**Required action:** Please repeat, unchanged, the lines at the top of the listing below, ending with the one that has "Result: E = 9KG/(3K".

**Data section:**
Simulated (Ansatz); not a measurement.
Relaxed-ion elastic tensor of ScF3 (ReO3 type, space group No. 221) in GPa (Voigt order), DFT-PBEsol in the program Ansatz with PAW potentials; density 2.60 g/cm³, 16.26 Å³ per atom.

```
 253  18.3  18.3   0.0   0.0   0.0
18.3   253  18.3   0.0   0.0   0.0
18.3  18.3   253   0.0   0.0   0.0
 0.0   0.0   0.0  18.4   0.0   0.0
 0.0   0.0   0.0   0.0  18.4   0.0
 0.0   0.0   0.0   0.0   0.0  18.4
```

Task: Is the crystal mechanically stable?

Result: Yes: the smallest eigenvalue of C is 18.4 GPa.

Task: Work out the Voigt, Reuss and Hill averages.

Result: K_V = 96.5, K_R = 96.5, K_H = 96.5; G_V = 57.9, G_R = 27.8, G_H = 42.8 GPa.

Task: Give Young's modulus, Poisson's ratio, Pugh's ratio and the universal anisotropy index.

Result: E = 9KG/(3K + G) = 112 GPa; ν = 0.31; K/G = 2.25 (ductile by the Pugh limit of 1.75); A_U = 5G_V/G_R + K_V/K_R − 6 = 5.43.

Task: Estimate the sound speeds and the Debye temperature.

**Solution:**
Simulated (Ansatz); not a measurement.
Relaxed-ion elastic tensor of ScF3 (ReO3 type, space group No. 221) in GPa (Voigt order), DFT-PBEsol in the program Ansatz with PAW potentials; density 2.60 g/cm³, 16.26 Å³ per atom.

```
 253  18.3  18.3   0.0   0.0   0.0
18.3   253  18.3   0.0   0.0   0.0
18.3  18.3   253   0.0   0.0   0.0
 0.0   0.0   0.0  18.4   0.0   0.0
 0.0   0.0   0.0   0.0  18.4   0.0
 0.0   0.0   0.0   0.0   0.0  18.4
```

Task: Is the crystal mechanically stable?

Result: Yes: the smallest eigenvalue of C is 18.4 GPa.

Task: Work out the Voigt, Reuss and Hill averages.

Result: K_V = 96.5, K_R = 96.5, K_H = 96.5; G_V = 57.9, G_R = 27.8, G_H = 42.8 GPa.

Task: Give Young's modulus, Poisson's ratio, Pugh's ratio and the universal anisotropy index.

Result: E = 9KG/(3K + G) = 112 GPa; ν = 0.31; K/G = 2.25 (ductile by the Pugh limit of 1.75); A_U = 5G_V/G_R + K_V/K_R − 6 = 5.43.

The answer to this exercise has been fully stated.